-- WORK REQUEST --
Beginning with the first line of the material, set down each line exactly as written, up to and including the line with "The yardstick is".

-- DATA SUPPLIED --
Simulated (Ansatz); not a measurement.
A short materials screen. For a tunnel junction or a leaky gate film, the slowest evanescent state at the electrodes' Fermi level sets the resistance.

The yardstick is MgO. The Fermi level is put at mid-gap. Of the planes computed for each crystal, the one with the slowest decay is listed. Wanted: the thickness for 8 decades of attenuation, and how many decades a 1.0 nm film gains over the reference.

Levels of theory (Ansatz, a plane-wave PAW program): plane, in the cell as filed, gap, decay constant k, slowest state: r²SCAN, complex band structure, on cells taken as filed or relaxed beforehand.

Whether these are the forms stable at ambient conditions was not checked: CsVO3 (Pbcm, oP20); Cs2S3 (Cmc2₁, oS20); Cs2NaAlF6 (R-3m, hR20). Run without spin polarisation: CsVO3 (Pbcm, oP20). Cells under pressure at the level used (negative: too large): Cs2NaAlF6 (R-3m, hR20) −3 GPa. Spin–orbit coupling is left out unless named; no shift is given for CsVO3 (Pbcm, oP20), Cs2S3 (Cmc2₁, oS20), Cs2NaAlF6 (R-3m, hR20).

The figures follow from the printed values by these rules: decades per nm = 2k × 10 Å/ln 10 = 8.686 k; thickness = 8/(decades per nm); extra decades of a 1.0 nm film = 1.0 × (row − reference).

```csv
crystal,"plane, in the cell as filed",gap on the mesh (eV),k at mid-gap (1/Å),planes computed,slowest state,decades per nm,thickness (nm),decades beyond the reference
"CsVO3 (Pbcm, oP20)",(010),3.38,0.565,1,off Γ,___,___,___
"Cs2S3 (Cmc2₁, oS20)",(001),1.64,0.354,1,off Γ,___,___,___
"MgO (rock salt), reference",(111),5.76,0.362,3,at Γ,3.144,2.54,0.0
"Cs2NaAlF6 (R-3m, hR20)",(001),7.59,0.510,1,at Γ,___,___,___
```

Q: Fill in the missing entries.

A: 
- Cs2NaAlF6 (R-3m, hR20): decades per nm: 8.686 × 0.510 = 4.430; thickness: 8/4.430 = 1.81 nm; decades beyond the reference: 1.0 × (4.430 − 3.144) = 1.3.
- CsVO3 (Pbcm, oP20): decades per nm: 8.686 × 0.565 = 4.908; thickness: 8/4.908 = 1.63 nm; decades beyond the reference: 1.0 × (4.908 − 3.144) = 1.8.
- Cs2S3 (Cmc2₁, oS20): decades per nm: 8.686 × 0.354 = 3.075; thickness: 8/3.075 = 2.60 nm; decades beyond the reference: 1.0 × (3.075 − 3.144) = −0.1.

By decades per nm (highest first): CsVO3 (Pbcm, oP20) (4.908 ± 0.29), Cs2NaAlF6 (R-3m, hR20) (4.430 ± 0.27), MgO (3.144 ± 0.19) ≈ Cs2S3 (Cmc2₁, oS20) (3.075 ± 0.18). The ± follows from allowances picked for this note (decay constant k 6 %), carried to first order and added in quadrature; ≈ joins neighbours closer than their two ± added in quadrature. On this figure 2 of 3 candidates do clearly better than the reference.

-- REPLY --
Simulated (Ansatz); not a measurement.
A short materials screen. For a tunnel junction or a leaky gate film, the slowest evanescent state at the electrodes' Fermi level sets the resistance.

The yardstick is MgO. The Fermi level is put at mid-gap. Of the planes computed for each crystal, the one with the slowest decay is listed. Wanted: the thickness for 8 decades of attenuation, and how many decades a 1.0 nm film gains over the reference.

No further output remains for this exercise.